▬▬▬

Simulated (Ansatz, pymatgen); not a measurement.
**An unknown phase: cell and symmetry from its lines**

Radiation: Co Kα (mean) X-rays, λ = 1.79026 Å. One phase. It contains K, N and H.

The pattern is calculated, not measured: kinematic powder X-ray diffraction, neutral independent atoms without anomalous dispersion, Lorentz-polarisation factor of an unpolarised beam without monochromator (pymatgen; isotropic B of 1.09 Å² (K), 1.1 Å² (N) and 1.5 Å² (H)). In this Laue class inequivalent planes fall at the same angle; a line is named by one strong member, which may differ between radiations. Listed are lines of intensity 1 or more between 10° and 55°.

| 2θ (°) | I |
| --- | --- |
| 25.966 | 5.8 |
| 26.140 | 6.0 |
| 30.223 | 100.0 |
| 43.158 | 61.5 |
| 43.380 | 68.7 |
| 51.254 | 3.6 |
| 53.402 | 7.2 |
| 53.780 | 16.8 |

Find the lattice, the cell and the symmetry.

▬▬▬

## [Action item]
The line containing "Radiation: Co Kα" marks the end. Please print exactly every line from the top of the data to it, both included, and nothing more.

## [Your response]
Simulated (Ansatz, pymatgen); not a measurement.
**An unknown phase: cell and symmetry from its lines**

Radiation: Co Kα (mean) X-rays, λ = 1.79026 Å. One phase. It contains K, N and H.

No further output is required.